SUPPLIED INFORMATION:
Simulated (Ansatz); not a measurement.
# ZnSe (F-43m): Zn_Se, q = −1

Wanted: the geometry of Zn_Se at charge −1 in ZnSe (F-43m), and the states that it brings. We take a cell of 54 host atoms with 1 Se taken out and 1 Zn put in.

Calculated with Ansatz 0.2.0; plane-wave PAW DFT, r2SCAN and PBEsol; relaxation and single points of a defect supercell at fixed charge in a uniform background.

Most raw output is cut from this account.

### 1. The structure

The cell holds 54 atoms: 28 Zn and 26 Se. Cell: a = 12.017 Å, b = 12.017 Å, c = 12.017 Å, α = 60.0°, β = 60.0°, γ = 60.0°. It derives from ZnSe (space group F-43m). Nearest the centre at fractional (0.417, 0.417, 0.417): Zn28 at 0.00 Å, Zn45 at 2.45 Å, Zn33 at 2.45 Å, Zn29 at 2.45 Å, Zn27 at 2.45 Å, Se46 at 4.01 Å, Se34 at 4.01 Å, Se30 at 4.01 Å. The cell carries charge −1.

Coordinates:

ASSIGNED TASK:
From the records above, transcribe without alteration every line from the one with "### 1. The structure" to the one with "The cell holds", inclusive.

TASK SOLUTION:
### 1. The structure

The cell holds 54 atoms: 28 Zn and 26 Se. Cell: a = 12.017 Å, b = 12.017 Å, c = 12.017 Å, α = 60.0°, β = 60.0°, γ = 60.0°. It derives from ZnSe (space group F-43m). Nearest the centre at fractional (0.417, 0.417, 0.417): Zn28 at 0.00 Å, Zn45 at 2.45 Å, Zn33 at 2.45 Å, Zn29 at 2.45 Å, Zn27 at 2.45 Å, Se46 at 4.01 Å, Se34 at 4.01 Å, Se30 at 4.01 Å. The cell carries charge −1.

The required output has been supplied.